● **EXERCISE**:
Repeat each record that follows, keeping it identical.

Top of MATERIAL SHOWN

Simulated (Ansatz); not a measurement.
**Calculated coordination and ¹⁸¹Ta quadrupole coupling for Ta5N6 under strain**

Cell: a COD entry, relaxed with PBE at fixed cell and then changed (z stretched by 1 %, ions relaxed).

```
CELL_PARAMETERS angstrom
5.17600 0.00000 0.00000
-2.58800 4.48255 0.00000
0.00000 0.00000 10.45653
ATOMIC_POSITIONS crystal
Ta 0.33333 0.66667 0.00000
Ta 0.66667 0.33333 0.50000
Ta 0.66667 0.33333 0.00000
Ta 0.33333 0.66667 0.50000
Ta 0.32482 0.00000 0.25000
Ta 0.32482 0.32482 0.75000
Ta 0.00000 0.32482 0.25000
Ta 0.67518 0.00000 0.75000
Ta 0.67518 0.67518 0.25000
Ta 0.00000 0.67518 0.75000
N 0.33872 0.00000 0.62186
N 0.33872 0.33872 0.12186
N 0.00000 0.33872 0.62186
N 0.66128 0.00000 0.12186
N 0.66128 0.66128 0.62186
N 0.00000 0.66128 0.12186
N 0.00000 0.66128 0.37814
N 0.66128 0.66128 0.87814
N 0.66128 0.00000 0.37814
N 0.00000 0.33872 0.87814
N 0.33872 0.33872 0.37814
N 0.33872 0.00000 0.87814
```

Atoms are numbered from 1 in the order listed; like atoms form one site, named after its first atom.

Bottom of MATERIAL SHOWN

● **RESPONSE BOX**:
Simulated (Ansatz); not a measurement.
**Calculated coordination and ¹⁸¹Ta quadrupole coupling for Ta5N6 under strain**

Cell: a COD entry, relaxed with PBE at fixed cell and then changed (z stretched by 1 %, ions relaxed).

```
CELL_PARAMETERS angstrom
5.17600 0.00000 0.00000
-2.58800 4.48255 0.00000
0.00000 0.00000 10.45653
ATOMIC_POSITIONS crystal
Ta 0.33333 0.66667 0.00000
Ta 0.66667 0.33333 0.50000
Ta 0.66667 0.33333 0.00000
Ta 0.33333 0.66667 0.50000
Ta 0.32482 0.00000 0.25000
Ta 0.32482 0.32482 0.75000
Ta 0.00000 0.32482 0.25000
Ta 0.67518 0.00000 0.75000
Ta 0.67518 0.67518 0.25000
Ta 0.00000 0.67518 0.75000
N 0.33872 0.00000 0.62186
N 0.33872 0.33872 0.12186
N 0.00000 0.33872 0.62186
N 0.66128 0.00000 0.12186
N 0.66128 0.66128 0.62186
N 0.00000 0.66128 0.12186
N 0.00000 0.66128 0.37814
N 0.66128 0.66128 0.87814
N 0.66128 0.00000 0.37814
N 0.00000 0.33872 0.87814
N 0.33872 0.33872 0.37814
N 0.33872 0.00000 0.87814
```

Atoms are numbered from 1 in the order listed; like atoms form one site, named after its first atom.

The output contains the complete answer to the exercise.